▶ [EXERCISE DATA]:
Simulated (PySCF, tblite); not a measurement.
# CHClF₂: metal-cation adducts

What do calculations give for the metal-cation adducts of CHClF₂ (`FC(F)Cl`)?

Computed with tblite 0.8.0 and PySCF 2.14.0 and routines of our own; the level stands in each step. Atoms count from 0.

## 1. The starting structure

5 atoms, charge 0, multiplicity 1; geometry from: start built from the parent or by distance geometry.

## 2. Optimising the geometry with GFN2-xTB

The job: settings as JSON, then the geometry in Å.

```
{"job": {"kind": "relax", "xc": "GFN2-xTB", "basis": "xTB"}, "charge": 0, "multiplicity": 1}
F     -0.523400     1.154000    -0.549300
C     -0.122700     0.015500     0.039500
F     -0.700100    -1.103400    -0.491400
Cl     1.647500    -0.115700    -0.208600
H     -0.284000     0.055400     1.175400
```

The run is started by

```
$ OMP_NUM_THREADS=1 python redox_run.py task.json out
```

▶ [WORK INSTRUCTION]:
Transcribe the entire listing without a single omission.

▶ [EXERCISE RESPONSE]:
Simulated (PySCF, tblite); not a measurement.
# CHClF₂: metal-cation adducts

What do calculations give for the metal-cation adducts of CHClF₂ (`FC(F)Cl`)?

Computed with tblite 0.8.0 and PySCF 2.14.0 and routines of our own; the level stands in each step. Atoms count from 0.

## 1. The starting structure

5 atoms, charge 0, multiplicity 1; geometry from: start built from the parent or by distance geometry.

## 2. Optimising the geometry with GFN2-xTB

The job: settings as JSON, then the geometry in Å.

```
{"job": {"kind": "relax", "xc": "GFN2-xTB", "basis": "xTB"}, "charge": 0, "multiplicity": 1}
F     -0.523400     1.154000    -0.549300
C     -0.122700     0.015500     0.039500
F     -0.700100    -1.103400    -0.491400
Cl     1.647500    -0.115700    -0.208600
H     -0.284000     0.055400     1.175400
```

The run is started by

```
$ OMP_NUM_THREADS=1 python redox_run.py task.json out
```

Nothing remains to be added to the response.